### Data for analysis

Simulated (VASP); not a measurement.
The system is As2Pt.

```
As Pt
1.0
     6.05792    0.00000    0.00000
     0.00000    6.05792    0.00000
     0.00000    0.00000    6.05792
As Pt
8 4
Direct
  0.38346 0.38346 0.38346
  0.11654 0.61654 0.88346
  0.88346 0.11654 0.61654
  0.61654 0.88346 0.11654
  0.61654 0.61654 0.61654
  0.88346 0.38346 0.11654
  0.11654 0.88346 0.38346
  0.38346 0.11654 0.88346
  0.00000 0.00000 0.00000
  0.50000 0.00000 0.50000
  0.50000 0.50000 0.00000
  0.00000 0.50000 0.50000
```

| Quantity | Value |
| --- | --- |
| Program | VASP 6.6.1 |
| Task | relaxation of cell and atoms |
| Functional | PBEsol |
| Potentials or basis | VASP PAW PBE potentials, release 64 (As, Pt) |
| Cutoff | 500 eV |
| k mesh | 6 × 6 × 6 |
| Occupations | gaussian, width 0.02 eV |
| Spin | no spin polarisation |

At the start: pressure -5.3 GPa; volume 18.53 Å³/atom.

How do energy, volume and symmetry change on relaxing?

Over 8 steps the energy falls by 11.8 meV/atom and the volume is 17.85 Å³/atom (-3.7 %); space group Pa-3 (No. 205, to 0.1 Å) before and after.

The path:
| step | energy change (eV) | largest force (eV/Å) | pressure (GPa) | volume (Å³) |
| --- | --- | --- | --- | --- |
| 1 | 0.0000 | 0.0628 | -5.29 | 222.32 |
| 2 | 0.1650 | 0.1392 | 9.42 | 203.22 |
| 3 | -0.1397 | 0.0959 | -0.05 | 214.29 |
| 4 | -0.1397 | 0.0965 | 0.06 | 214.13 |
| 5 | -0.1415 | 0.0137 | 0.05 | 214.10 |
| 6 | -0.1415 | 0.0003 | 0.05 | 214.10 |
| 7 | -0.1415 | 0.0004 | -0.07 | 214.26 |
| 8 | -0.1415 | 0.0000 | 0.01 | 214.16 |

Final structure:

######

Your output should consist solely of the lines from the beginning of the entries through the line containing "0.01 | 214.16 |", reproduced exactly.

Exercise result:
Simulated (VASP); not a measurement.
The system is As2Pt.

```
As Pt
1.0
     6.05792    0.00000    0.00000
     0.00000    6.05792    0.00000
     0.00000    0.00000    6.05792
As Pt
8 4
Direct
  0.38346 0.38346 0.38346
  0.11654 0.61654 0.88346
  0.88346 0.11654 0.61654
  0.61654 0.88346 0.11654
  0.61654 0.61654 0.61654
  0.88346 0.38346 0.11654
  0.11654 0.88346 0.38346
  0.38346 0.11654 0.88346
  0.00000 0.00000 0.00000
  0.50000 0.00000 0.50000
  0.50000 0.50000 0.00000
  0.00000 0.50000 0.50000
```

| Quantity | Value |
| --- | --- |
| Program | VASP 6.6.1 |
| Task | relaxation of cell and atoms |
| Functional | PBEsol |
| Potentials or basis | VASP PAW PBE potentials, release 64 (As, Pt) |
| Cutoff | 500 eV |
| k mesh | 6 × 6 × 6 |
| Occupations | gaussian, width 0.02 eV |
| Spin | no spin polarisation |

At the start: pressure -5.3 GPa; volume 18.53 Å³/atom.

How do energy, volume and symmetry change on relaxing?

Over 8 steps the energy falls by 11.8 meV/atom and the volume is 17.85 Å³/atom (-3.7 %); space group Pa-3 (No. 205, to 0.1 Å) before and after.

The path:
| step | energy change (eV) | largest force (eV/Å) | pressure (GPa) | volume (Å³) |
| --- | --- | --- | --- | --- |
| 1 | 0.0000 | 0.0628 | -5.29 | 222.32 |
| 2 | 0.1650 | 0.1392 | 9.42 | 203.22 |
| 3 | -0.1397 | 0.0959 | -0.05 | 214.29 |
| 4 | -0.1397 | 0.0965 | 0.06 | 214.13 |
| 5 | -0.1415 | 0.0137 | 0.05 | 214.10 |
| 6 | -0.1415 | 0.0003 | 0.05 | 214.10 |
| 7 | -0.1415 | 0.0004 | -0.07 | 214.26 |
| 8 | -0.1415 | 0.0000 | 0.01 | 214.16 |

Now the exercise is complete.